#### Dataset extract
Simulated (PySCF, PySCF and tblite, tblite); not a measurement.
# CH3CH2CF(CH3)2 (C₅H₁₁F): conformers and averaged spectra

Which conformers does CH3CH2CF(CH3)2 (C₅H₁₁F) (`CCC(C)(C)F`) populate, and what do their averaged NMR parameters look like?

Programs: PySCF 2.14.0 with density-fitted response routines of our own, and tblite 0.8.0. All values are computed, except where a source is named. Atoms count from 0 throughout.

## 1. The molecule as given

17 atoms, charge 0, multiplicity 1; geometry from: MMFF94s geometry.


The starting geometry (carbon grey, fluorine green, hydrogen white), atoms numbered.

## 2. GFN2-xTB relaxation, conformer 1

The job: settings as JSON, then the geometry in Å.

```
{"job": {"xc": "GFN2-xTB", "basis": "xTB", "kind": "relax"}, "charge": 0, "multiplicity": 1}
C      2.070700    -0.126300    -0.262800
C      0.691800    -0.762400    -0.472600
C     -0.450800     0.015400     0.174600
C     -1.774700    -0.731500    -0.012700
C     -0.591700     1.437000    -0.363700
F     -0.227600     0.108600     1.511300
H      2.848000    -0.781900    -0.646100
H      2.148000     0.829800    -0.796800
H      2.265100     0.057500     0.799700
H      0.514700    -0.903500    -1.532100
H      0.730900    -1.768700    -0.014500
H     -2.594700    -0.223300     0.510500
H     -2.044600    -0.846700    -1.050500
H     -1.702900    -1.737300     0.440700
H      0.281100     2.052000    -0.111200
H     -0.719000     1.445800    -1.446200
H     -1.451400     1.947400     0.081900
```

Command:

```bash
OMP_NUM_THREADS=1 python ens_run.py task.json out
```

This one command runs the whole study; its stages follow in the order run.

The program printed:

#### Task item
Starting with the first line of the data above, copy each line exactly until you reach the line with "Which conformers does"; include that line as well.

#### Written response
Simulated (PySCF, PySCF and tblite, tblite); not a measurement.
# CH3CH2CF(CH3)2 (C₅H₁₁F): conformers and averaged spectra

Which conformers does CH3CH2CF(CH3)2 (C₅H₁₁F) (`CCC(C)(C)F`) populate, and what do their averaged NMR parameters look like?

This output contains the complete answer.